□ □ □ □

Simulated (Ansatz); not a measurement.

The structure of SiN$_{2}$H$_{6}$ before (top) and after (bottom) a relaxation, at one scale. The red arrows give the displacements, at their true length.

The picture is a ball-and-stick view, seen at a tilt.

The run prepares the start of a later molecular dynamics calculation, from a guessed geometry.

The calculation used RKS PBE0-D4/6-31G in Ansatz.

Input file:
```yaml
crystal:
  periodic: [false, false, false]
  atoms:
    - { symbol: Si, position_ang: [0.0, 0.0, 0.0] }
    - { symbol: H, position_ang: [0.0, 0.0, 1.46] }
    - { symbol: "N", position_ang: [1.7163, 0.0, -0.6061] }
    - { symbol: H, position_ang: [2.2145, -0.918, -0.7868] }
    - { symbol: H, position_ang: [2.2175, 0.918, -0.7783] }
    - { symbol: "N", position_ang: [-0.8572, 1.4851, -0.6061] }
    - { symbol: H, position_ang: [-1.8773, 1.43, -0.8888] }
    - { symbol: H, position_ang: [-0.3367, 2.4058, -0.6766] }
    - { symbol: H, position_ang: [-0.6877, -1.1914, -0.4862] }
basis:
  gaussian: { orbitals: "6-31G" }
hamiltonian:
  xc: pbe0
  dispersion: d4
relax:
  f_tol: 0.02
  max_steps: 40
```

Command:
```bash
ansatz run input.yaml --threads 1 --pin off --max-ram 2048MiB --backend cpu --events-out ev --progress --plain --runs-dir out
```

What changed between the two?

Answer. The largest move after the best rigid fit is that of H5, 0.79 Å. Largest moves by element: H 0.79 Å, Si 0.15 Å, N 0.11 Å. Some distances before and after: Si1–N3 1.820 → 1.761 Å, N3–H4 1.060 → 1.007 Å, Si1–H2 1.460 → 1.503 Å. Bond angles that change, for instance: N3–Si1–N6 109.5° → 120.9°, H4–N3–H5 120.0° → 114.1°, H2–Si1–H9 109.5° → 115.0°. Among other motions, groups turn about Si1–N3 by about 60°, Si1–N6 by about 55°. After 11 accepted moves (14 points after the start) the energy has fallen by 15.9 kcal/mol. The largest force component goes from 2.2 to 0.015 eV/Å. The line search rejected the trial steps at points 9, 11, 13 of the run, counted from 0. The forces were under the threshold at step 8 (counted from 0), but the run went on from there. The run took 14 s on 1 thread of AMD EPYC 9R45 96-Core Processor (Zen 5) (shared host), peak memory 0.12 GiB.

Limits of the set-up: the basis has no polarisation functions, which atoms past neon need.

□ □ □ □

Would you print exactly the lines from the first line of the entries above through the line that has "The picture is", both included, and stop there?

Simulated (Ansatz); not a measurement.

The structure of SiN$_{2}$H$_{6}$ before (top) and after (bottom) a relaxation, at one scale. The red arrows give the displacements, at their true length.

The picture is a ball-and-stick view, seen at a tilt.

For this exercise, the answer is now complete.